# Activity:
What is asked for is the whole listing, given again word for word.

##########
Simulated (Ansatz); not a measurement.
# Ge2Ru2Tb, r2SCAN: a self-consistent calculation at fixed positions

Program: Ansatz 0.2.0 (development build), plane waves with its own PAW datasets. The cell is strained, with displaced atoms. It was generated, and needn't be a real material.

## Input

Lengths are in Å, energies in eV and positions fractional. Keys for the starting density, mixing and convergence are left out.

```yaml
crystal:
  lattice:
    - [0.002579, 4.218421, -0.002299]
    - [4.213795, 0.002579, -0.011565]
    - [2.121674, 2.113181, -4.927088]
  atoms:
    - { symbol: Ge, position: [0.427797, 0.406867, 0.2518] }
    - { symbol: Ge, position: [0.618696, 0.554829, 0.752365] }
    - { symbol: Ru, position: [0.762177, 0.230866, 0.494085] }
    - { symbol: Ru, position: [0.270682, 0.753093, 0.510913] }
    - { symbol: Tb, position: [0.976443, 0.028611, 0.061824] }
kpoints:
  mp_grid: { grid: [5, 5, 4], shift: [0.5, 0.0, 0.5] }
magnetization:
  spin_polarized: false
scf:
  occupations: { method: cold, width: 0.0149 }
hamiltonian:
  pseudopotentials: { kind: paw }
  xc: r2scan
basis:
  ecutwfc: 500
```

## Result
##########

# Exercise answer:
Simulated (Ansatz); not a measurement.
# Ge2Ru2Tb, r2SCAN: a self-consistent calculation at fixed positions

Program: Ansatz 0.2.0 (development build), plane waves with its own PAW datasets. The cell is strained, with displaced atoms. It was generated, and needn't be a real material.

## Input

Lengths are in Å, energies in eV and positions fractional. Keys for the starting density, mixing and convergence are left out.

```yaml
crystal:
  lattice:
    - [0.002579, 4.218421, -0.002299]
    - [4.213795, 0.002579, -0.011565]
    - [2.121674, 2.113181, -4.927088]
  atoms:
    - { symbol: Ge, position: [0.427797, 0.406867, 0.2518] }
    - { symbol: Ge, position: [0.618696, 0.554829, 0.752365] }
    - { symbol: Ru, position: [0.762177, 0.230866, 0.494085] }
    - { symbol: Ru, position: [0.270682, 0.753093, 0.510913] }
    - { symbol: Tb, position: [0.976443, 0.028611, 0.061824] }
kpoints:
  mp_grid: { grid: [5, 5, 4], shift: [0.5, 0.0, 0.5] }
magnetization:
  spin_polarized: false
scf:
  occupations: { method: cold, width: 0.0149 }
hamiltonian:
  pseudopotentials: { kind: paw }
  xc: r2scan
basis:
  ecutwfc: 500
```

## Result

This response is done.